::: EXTRACTED DATA

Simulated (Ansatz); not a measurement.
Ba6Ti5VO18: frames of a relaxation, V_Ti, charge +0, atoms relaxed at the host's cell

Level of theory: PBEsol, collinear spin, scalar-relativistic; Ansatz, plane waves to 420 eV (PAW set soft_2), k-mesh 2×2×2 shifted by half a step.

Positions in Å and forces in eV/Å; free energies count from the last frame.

::::::

• **REQUIRED ACTION**
Begin with the first line of the listing above and write out each line exactly, ending with the line that contains "Level of theory: PBEsol, collinear".

• **TASK OUTPUT**
Simulated (Ansatz); not a measurement.
Ba6Ti5VO18: frames of a relaxation, V_Ti, charge +0, atoms relaxed at the host's cell

Level of theory: PBEsol, collinear spin, scalar-relativistic; Ansatz, plane waves to 420 eV (PAW set soft_2), k-mesh 2×2×2 shifted by half a step.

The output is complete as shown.